===

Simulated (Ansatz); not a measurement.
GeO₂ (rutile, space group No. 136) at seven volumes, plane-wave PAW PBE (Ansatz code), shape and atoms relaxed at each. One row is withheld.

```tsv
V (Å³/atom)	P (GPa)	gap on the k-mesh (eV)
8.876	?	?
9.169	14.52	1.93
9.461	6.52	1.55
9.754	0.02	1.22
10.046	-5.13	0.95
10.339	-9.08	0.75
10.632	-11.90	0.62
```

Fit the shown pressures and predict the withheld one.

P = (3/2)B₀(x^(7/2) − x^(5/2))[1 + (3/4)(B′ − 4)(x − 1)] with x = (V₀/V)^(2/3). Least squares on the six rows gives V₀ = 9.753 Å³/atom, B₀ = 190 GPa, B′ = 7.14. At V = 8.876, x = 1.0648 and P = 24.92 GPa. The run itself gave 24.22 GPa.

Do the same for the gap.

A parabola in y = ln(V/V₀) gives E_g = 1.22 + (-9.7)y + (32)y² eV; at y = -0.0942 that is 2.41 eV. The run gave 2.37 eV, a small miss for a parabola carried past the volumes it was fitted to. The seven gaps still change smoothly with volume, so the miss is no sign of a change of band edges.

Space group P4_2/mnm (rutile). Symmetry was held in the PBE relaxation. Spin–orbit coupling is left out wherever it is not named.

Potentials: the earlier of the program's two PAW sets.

===

### Requirement
The entries above hold the needed span. Transcribe exactly the lines from the one with "Fit the shown" to the one with "Space group P4_2/mnm", both included.

### Task output
Fit the shown pressures and predict the withheld one.

P = (3/2)B₀(x^(7/2) − x^(5/2))[1 + (3/4)(B′ − 4)(x − 1)] with x = (V₀/V)^(2/3). Least squares on the six rows gives V₀ = 9.753 Å³/atom, B₀ = 190 GPa, B′ = 7.14. At V = 8.876, x = 1.0648 and P = 24.92 GPa. The run itself gave 24.22 GPa.

Do the same for the gap.

A parabola in y = ln(V/V₀) gives E_g = 1.22 + (-9.7)y + (32)y² eV; at y = -0.0942 that is 2.41 eV. The run gave 2.37 eV, a small miss for a parabola carried past the volumes it was fitted to. The seven gaps still change smoothly with volume, so the miss is no sign of a change of band edges.

Space group P4_2/mnm (rutile). Symmetry was held in the PBE relaxation. Spin–orbit coupling is left out wherever it is not named.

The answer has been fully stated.